**SOURCE INFORMATION**
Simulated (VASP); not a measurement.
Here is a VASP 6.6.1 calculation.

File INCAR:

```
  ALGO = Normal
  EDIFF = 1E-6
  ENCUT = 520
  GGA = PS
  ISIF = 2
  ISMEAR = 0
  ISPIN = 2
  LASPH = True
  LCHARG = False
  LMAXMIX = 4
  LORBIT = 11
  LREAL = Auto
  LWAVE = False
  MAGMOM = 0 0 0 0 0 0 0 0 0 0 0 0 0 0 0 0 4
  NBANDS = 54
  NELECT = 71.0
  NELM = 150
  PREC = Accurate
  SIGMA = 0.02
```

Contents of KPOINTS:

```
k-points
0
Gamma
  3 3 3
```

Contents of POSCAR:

**WORK REQUEST**
Give back the entire listing above, matching every line exactly.

**ANSWER SECTION**
Simulated (VASP); not a measurement.
Here is a VASP 6.6.1 calculation.

File INCAR:

```
  ALGO = Normal
  EDIFF = 1E-6
  ENCUT = 520
  GGA = PS
  ISIF = 2
  ISMEAR = 0
  ISPIN = 2
  LASPH = True
  LCHARG = False
  LMAXMIX = 4
  LORBIT = 11
  LREAL = Auto
  LWAVE = False
  MAGMOM = 0 0 0 0 0 0 0 0 0 0 0 0 0 0 0 0 4
  NBANDS = 54
  NELECT = 71.0
  NELM = 150
  PREC = Accurate
  SIGMA = 0.02
```

Contents of KPOINTS:

```
k-points
0
Gamma
  3 3 3
```

Contents of POSCAR:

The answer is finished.